BEGIN

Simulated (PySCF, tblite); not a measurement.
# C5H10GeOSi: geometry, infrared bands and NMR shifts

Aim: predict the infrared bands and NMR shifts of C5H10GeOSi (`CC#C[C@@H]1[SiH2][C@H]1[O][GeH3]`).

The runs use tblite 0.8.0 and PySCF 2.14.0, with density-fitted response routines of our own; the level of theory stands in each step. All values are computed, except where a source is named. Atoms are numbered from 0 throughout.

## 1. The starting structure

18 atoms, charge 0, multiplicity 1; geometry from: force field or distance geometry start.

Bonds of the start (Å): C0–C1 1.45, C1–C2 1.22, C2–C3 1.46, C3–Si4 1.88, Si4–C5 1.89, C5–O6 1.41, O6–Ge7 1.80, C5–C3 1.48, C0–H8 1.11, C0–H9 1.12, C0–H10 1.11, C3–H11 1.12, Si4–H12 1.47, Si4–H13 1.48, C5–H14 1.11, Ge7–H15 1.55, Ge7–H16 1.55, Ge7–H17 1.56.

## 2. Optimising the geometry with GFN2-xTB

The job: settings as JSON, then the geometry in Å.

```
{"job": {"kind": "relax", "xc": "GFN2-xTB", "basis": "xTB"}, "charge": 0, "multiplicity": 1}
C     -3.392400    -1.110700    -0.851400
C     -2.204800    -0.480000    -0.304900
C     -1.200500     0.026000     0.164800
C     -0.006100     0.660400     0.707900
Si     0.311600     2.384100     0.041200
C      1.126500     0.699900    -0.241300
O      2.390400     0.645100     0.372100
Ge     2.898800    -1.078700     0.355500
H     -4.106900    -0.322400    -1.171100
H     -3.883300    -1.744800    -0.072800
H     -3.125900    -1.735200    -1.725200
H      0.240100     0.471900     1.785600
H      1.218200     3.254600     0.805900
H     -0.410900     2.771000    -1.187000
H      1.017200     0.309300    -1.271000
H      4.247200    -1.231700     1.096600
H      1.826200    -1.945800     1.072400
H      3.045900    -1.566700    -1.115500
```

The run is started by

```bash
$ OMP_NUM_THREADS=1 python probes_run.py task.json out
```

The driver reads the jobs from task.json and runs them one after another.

END

> [REQUIRED ACTION]:
What you return should be the lines from the beginning of the records through the one that contains "Aim: predict the", repeated exactly and with no additions.

> [TASK OUTPUT]:
Simulated (PySCF, tblite); not a measurement.
# C5H10GeOSi: geometry, infrared bands and NMR shifts

Aim: predict the infrared bands and NMR shifts of C5H10GeOSi (`CC#C[C@@H]1[SiH2][C@H]1[O][GeH3]`).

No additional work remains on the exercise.